◆ Data listing ◆
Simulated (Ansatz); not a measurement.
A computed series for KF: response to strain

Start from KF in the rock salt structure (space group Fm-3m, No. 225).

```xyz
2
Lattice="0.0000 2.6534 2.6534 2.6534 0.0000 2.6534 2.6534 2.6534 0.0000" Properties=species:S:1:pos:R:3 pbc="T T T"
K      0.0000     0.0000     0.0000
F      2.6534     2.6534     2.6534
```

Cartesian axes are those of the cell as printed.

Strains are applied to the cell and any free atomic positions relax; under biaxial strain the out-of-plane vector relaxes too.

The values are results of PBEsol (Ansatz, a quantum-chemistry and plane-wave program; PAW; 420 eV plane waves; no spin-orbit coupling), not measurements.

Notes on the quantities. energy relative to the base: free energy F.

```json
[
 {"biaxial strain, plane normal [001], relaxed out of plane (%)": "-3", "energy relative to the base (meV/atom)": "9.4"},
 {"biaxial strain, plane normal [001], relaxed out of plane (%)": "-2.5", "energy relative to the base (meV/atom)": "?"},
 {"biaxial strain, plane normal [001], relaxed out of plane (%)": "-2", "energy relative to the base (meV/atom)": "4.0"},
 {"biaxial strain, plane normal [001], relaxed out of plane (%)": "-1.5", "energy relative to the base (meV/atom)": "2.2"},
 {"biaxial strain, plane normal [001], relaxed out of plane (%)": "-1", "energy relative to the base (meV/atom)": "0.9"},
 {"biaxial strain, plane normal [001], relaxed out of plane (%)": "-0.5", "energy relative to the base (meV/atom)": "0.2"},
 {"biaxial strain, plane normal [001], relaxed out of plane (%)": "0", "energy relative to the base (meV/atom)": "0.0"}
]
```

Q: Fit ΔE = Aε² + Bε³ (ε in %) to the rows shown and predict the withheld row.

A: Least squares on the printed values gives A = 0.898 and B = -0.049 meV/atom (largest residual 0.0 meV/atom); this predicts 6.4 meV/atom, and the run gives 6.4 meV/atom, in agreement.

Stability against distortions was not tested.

◆ Work request ◆
I'd like the lines above from the one with "Start from KF" up to and including the one with "Strains are applied" copied exactly, with no other lines.

◆ Task solution ◆
Start from KF in the rock salt structure (space group Fm-3m, No. 225).

```xyz
2
Lattice="0.0000 2.6534 2.6534 2.6534 0.0000 2.6534 2.6534 2.6534 0.0000" Properties=species:S:1:pos:R:3 pbc="T T T"
K      0.0000     0.0000     0.0000
F      2.6534     2.6534     2.6534
```

Cartesian axes are those of the cell as printed.

Strains are applied to the cell and any free atomic positions relax; under biaxial strain the out-of-plane vector relaxes too.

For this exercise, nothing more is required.